WORK ORDER:
After locating "So far, least" in the listing below, copy that line and each one after it exactly, ending with the line that has "## Step 8: Bands with LDA + SOC".

Top of EXTRACTED INFORMATION
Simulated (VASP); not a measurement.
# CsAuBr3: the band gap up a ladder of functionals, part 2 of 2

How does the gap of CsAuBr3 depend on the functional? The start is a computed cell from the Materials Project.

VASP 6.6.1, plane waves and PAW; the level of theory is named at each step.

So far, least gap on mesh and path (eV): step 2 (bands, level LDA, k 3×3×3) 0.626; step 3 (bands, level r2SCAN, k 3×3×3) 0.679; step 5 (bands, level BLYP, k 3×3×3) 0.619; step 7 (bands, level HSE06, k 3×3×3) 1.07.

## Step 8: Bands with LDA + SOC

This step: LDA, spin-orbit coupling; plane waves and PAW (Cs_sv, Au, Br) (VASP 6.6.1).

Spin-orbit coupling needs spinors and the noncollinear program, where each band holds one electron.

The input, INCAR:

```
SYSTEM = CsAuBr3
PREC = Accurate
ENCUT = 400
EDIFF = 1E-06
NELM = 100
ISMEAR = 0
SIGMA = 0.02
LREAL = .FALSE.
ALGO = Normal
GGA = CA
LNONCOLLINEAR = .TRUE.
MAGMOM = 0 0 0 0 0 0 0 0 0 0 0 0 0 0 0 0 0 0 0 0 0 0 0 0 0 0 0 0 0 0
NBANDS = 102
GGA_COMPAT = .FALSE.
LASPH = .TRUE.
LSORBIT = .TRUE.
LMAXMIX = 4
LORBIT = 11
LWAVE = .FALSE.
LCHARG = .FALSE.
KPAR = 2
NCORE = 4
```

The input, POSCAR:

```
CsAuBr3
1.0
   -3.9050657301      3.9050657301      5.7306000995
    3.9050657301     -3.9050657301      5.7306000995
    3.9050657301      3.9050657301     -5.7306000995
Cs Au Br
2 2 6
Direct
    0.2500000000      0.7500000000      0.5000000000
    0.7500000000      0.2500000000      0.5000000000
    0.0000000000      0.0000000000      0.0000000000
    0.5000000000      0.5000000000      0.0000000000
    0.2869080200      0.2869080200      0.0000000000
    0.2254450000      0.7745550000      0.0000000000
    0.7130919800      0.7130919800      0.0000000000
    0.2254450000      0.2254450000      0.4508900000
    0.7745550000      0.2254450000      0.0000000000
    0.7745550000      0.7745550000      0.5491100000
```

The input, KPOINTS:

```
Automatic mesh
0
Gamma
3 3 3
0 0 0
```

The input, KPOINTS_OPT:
Bottom of EXTRACTED INFORMATION

EXERCISE SOLUTION:
So far, least gap on mesh and path (eV): step 2 (bands, level LDA, k 3×3×3) 0.626; step 3 (bands, level r2SCAN, k 3×3×3) 0.679; step 5 (bands, level BLYP, k 3×3×3) 0.619; step 7 (bands, level HSE06, k 3×3×3) 1.07.

## Step 8: Bands with LDA + SOC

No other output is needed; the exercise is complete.